Top of Provided material

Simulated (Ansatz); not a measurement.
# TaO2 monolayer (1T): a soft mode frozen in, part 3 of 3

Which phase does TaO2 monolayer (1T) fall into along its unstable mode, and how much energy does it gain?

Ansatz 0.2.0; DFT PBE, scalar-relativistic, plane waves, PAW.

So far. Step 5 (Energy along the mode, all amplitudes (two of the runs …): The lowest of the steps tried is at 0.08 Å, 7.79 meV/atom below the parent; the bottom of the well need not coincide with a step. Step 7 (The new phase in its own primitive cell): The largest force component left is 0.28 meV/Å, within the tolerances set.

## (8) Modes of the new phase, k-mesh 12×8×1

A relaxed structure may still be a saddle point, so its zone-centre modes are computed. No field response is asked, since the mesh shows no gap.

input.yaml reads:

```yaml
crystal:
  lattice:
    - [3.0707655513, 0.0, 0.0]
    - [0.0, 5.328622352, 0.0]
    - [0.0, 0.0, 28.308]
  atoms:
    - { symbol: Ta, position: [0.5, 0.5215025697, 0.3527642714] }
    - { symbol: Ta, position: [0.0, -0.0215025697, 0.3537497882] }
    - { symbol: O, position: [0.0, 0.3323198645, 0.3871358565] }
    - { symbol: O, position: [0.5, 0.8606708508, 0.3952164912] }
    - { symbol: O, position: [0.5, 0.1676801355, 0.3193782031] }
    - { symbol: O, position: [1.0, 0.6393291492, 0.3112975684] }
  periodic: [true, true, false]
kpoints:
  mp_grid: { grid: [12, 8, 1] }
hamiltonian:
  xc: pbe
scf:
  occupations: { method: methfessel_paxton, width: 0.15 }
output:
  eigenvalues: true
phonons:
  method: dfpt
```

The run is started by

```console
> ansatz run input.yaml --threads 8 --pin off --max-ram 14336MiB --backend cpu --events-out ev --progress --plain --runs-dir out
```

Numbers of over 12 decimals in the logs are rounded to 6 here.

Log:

Bottom of Provided material

Task item ▸
Write out exactly the lines above between the line with "A relaxed structure" and the line with "Numbers of over", inclusive, and nothing beyond them.

Response area ▸
A relaxed structure may still be a saddle point, so its zone-centre modes are computed. No field response is asked, since the mesh shows no gap.

input.yaml reads:

```yaml
crystal:
  lattice:
    - [3.0707655513, 0.0, 0.0]
    - [0.0, 5.328622352, 0.0]
    - [0.0, 0.0, 28.308]
  atoms:
    - { symbol: Ta, position: [0.5, 0.5215025697, 0.3527642714] }
    - { symbol: Ta, position: [0.0, -0.0215025697, 0.3537497882] }
    - { symbol: O, position: [0.0, 0.3323198645, 0.3871358565] }
    - { symbol: O, position: [0.5, 0.8606708508, 0.3952164912] }
    - { symbol: O, position: [0.5, 0.1676801355, 0.3193782031] }
    - { symbol: O, position: [1.0, 0.6393291492, 0.3112975684] }
  periodic: [true, true, false]
kpoints:
  mp_grid: { grid: [12, 8, 1] }
hamiltonian:
  xc: pbe
scf:
  occupations: { method: methfessel_paxton, width: 0.15 }
output:
  eigenvalues: true
phonons:
  method: dfpt
```

The run is started by

```console
> ansatz run input.yaml --threads 8 --pin off --max-ram 14336MiB --backend cpu --events-out ev --progress --plain --runs-dir out
```

Numbers of over 12 decimals in the logs are rounded to 6 here.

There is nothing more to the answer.